DATA SECTION
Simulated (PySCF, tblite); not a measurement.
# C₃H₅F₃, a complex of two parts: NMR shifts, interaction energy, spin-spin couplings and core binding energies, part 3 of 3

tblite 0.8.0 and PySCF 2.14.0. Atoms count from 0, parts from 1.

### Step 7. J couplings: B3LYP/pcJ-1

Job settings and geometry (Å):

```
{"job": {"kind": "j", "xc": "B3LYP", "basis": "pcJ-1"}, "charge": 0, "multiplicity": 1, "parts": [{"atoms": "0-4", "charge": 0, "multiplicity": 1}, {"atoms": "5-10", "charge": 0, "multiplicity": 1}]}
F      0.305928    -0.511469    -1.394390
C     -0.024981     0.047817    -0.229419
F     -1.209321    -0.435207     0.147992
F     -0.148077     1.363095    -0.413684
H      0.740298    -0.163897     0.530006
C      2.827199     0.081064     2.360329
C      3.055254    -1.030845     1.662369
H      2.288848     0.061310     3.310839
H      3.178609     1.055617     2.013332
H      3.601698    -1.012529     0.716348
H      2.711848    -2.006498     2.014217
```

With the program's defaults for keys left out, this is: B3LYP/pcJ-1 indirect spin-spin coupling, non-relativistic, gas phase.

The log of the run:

ACTIVITY
The answer must be a verbatim transcription of the entries above, from the first line through the line that contains "With the program's", and nothing more.

WORKED SOLUTION
Simulated (PySCF, tblite); not a measurement.
# C₃H₅F₃, a complex of two parts: NMR shifts, interaction energy, spin-spin couplings and core binding energies, part 3 of 3

tblite 0.8.0 and PySCF 2.14.0. Atoms count from 0, parts from 1.

### Step 7. J couplings: B3LYP/pcJ-1

Job settings and geometry (Å):

```
{"job": {"kind": "j", "xc": "B3LYP", "basis": "pcJ-1"}, "charge": 0, "multiplicity": 1, "parts": [{"atoms": "0-4", "charge": 0, "multiplicity": 1}, {"atoms": "5-10", "charge": 0, "multiplicity": 1}]}
F      0.305928    -0.511469    -1.394390
C     -0.024981     0.047817    -0.229419
F     -1.209321    -0.435207     0.147992
F     -0.148077     1.363095    -0.413684
H      0.740298    -0.163897     0.530006
C      2.827199     0.081064     2.360329
C      3.055254    -1.030845     1.662369
H      2.288848     0.061310     3.310839
H      3.178609     1.055617     2.013332
H      3.601698    -1.012529     0.716348
H      2.711848    -2.006498     2.014217
```

With the program's defaults for keys left out, this is: B3LYP/pcJ-1 indirect spin-spin coupling, non-relativistic, gas phase.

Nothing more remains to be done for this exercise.